__Activity__:
Starting at the line that contains "Task: Fill in the values left out." in the listing below, write out every line word for word until you have written the line that contains "Caveats: the PAW".

START Input data

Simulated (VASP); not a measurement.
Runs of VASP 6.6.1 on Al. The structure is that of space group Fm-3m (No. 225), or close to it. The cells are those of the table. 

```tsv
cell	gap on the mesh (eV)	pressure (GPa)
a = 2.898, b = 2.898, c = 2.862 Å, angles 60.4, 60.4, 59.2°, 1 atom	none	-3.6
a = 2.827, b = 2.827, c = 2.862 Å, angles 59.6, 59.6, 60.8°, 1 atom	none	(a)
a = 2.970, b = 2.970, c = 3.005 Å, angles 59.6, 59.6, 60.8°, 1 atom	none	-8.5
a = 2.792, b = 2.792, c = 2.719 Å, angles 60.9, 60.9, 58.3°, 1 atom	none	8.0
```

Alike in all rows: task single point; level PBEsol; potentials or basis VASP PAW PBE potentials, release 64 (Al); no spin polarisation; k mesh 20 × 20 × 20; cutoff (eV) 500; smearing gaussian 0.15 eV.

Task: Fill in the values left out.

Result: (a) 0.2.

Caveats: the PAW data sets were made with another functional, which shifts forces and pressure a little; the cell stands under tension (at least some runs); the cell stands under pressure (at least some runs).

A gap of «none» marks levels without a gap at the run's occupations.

END Input data

__Exercise answer__:
Task: Fill in the values left out.

Result: (a) 0.2.

Caveats: the PAW data sets were made with another functional, which shifts forces and pressure a little; the cell stands under tension (at least some runs); the cell stands under pressure (at least some runs).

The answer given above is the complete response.